§ **Brief**
Reproduce the material that follows, please, but only from its first line to the line containing "Symmetry: P6_3mc, No.", inclusive.

*** Records provided ***

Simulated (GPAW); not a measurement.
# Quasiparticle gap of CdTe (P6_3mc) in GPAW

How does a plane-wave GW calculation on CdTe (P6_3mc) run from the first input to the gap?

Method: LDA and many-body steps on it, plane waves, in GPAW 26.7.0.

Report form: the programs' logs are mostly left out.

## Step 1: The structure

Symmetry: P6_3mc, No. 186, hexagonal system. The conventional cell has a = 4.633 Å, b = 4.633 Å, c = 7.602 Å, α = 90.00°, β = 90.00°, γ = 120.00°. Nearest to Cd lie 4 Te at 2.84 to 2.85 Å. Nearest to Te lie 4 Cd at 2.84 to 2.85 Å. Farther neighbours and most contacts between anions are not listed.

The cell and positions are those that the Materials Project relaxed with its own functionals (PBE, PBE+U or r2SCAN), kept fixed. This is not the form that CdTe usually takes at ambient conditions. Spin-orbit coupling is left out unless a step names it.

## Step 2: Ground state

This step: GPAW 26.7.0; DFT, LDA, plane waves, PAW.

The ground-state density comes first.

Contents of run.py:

*** End of Records provided ***

§ **Exercise solution**
Simulated (GPAW); not a measurement.
# Quasiparticle gap of CdTe (P6_3mc) in GPAW

How does a plane-wave GW calculation on CdTe (P6_3mc) run from the first input to the gap?

Method: LDA and many-body steps on it, plane waves, in GPAW 26.7.0.

Report form: the programs' logs are mostly left out.

## Step 1: The structure

Symmetry: P6_3mc, No. 186, hexagonal system. The conventional cell has a = 4.633 Å, b = 4.633 Å, c = 7.602 Å, α = 90.00°, β = 90.00°, γ = 120.00°. Nearest to Cd lie 4 Te at 2.84 to 2.85 Å. Nearest to Te lie 4 Cd at 2.84 to 2.85 Å. Farther neighbours and most contacts between anions are not listed.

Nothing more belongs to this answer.